── Provided material
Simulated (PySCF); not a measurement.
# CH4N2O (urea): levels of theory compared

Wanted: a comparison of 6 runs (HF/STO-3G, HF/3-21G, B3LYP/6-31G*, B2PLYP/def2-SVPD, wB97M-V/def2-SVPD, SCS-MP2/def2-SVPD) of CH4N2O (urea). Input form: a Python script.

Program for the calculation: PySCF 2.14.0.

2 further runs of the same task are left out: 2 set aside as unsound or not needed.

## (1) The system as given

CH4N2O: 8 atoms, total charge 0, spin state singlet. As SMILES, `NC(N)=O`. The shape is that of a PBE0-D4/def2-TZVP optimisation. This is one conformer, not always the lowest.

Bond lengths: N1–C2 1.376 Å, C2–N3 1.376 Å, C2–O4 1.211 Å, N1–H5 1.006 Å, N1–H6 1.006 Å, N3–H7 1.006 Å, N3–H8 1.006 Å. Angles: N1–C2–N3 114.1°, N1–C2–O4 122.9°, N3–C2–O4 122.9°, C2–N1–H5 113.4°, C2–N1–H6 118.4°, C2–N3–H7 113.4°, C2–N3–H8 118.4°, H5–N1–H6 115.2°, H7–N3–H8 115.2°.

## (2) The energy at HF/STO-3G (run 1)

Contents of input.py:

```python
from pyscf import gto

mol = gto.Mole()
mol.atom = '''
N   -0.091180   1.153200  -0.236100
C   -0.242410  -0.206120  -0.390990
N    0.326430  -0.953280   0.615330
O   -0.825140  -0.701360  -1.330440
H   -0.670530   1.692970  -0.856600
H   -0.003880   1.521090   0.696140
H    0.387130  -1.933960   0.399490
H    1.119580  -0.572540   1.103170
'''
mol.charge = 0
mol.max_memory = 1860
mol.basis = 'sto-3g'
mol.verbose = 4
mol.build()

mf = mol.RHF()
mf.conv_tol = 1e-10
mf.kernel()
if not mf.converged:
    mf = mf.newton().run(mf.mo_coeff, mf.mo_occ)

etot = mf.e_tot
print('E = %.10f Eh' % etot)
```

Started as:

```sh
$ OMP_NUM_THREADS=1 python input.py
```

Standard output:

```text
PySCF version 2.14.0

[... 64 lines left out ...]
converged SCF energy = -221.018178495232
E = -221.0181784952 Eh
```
────

Assignment.
Extract exactly the leading lines of the data, stopping at and including the line with "Wanted: a comparison".

Written reply.
Simulated (PySCF); not a measurement.
# CH4N2O (urea): levels of theory compared

Wanted: a comparison of 6 runs (HF/STO-3G, HF/3-21G, B3LYP/6-31G*, B2PLYP/def2-SVPD, wB97M-V/def2-SVPD, SCS-MP2/def2-SVPD) of CH4N2O (urea). Input form: a Python script.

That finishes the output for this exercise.